**Work instruction**
Print the records below from the first line through the line containing "### 2 Quick check of gap, pressure and forces", both included, word for word.

_ _ _

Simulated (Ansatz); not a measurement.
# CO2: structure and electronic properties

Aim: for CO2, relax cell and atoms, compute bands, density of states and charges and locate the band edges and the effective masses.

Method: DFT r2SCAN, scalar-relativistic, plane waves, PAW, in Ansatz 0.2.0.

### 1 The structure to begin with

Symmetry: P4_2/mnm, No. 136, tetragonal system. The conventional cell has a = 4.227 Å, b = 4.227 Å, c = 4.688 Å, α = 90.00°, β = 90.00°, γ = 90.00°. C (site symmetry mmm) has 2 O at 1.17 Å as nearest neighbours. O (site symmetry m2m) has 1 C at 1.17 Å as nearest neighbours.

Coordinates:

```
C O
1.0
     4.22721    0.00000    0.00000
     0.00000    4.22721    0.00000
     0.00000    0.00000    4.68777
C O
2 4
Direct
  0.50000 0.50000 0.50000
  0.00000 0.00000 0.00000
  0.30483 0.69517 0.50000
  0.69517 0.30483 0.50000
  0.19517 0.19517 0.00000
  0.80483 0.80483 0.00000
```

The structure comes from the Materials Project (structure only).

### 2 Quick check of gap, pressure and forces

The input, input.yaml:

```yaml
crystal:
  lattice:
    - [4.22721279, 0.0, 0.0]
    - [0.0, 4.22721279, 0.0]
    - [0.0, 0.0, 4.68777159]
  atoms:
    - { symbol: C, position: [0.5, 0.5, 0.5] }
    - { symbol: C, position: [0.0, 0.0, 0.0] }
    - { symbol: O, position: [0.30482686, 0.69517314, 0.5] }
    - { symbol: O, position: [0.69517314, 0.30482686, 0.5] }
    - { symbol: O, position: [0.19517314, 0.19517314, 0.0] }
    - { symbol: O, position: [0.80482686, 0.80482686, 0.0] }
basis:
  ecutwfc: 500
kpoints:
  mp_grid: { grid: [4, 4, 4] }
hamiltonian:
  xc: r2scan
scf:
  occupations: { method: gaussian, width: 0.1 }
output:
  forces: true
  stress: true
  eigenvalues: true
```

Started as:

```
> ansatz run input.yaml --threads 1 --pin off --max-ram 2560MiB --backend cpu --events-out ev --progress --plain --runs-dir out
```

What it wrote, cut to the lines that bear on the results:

_ _ _

**Written reply**
Simulated (Ansatz); not a measurement.
# CO2: structure and electronic properties

Aim: for CO2, relax cell and atoms, compute bands, density of states and charges and locate the band edges and the effective masses.

Method: DFT r2SCAN, scalar-relativistic, plane waves, PAW, in Ansatz 0.2.0.

### 1 The structure to begin with

Symmetry: P4_2/mnm, No. 136, tetragonal system. The conventional cell has a = 4.227 Å, b = 4.227 Å, c = 4.688 Å, α = 90.00°, β = 90.00°, γ = 90.00°. C (site symmetry mmm) has 2 O at 1.17 Å as nearest neighbours. O (site symmetry m2m) has 1 C at 1.17 Å as nearest neighbours.

Coordinates:

```
C O
1.0
     4.22721    0.00000    0.00000
     0.00000    4.22721    0.00000
     0.00000    0.00000    4.68777
C O
2 4
Direct
  0.50000 0.50000 0.50000
  0.00000 0.00000 0.00000
  0.30483 0.69517 0.50000
  0.69517 0.30483 0.50000
  0.19517 0.19517 0.00000
  0.80483 0.80483 0.00000
```

The structure comes from the Materials Project (structure only).

### 2 Quick check of gap, pressure and forces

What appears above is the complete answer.